■ **Dataset content**
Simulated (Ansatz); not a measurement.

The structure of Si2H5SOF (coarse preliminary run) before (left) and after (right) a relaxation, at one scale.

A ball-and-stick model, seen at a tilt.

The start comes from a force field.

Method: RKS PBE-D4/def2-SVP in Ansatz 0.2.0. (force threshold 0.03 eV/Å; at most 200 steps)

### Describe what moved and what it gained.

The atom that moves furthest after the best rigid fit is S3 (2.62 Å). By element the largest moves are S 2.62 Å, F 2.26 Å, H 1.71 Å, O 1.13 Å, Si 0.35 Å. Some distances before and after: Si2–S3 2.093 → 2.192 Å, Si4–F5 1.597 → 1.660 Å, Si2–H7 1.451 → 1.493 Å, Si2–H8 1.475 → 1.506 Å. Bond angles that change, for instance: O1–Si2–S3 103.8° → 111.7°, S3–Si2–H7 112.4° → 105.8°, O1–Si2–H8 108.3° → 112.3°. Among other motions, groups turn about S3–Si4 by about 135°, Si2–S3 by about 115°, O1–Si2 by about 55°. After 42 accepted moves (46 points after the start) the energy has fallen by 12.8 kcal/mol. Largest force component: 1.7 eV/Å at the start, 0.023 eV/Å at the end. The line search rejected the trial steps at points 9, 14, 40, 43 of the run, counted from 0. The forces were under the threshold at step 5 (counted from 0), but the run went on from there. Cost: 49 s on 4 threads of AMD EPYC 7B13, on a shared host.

■ **Work task**
From the first line of the listing above through the line that contains "The start comes from a force field.", retype every line exactly, and write nothing else.

■ **Exercise answer**
Simulated (Ansatz); not a measurement.

The structure of Si2H5SOF (coarse preliminary run) before (left) and after (right) a relaxation, at one scale.

A ball-and-stick model, seen at a tilt.

The start comes from a force field.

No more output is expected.